* * * * * * * * *

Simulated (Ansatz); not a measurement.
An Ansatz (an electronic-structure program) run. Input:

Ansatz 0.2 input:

* * * * * * * * *

■ TASK ITEM
The answer must be an exact copy of every record above.

■ RESPONSE BOX
Simulated (Ansatz); not a measurement.
An Ansatz (an electronic-structure program) run. Input:

Ansatz 0.2 input:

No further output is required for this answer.